- **RAW DATA**
····················
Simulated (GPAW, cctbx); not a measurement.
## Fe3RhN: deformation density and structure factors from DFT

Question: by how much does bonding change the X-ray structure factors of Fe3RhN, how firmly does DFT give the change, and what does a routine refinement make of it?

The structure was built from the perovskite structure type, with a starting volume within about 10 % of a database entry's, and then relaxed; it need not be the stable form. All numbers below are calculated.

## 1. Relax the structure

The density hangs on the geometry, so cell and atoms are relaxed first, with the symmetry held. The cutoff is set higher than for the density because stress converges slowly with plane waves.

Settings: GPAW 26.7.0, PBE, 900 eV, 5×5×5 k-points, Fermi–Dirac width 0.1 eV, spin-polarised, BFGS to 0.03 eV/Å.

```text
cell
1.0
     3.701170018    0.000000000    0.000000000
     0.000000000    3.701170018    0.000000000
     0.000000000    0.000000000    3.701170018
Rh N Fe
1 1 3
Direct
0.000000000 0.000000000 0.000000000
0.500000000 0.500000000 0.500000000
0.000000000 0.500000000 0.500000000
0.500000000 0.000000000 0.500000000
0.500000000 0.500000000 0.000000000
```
····················

- **EXERCISE**
Your answer should be the data above, retyped in full and unaltered.

- **ANSWER SPACE**
Simulated (GPAW, cctbx); not a measurement.
## Fe3RhN: deformation density and structure factors from DFT

Question: by how much does bonding change the X-ray structure factors of Fe3RhN, how firmly does DFT give the change, and what does a routine refinement make of it?

The structure was built from the perovskite structure type, with a starting volume within about 10 % of a database entry's, and then relaxed; it need not be the stable form. All numbers below are calculated.

## 1. Relax the structure

The density hangs on the geometry, so cell and atoms are relaxed first, with the symmetry held. The cutoff is set higher than for the density because stress converges slowly with plane waves.

Settings: GPAW 26.7.0, PBE, 900 eV, 5×5×5 k-points, Fermi–Dirac width 0.1 eV, spin-polarised, BFGS to 0.03 eV/Å.

```text
cell
1.0
     3.701170018    0.000000000    0.000000000
     0.000000000    3.701170018    0.000000000
     0.000000000    0.000000000    3.701170018
Rh N Fe
1 1 3
Direct
0.000000000 0.000000000 0.000000000
0.500000000 0.500000000 0.500000000
0.000000000 0.500000000 0.500000000
0.500000000 0.000000000 0.500000000
0.500000000 0.500000000 0.000000000
```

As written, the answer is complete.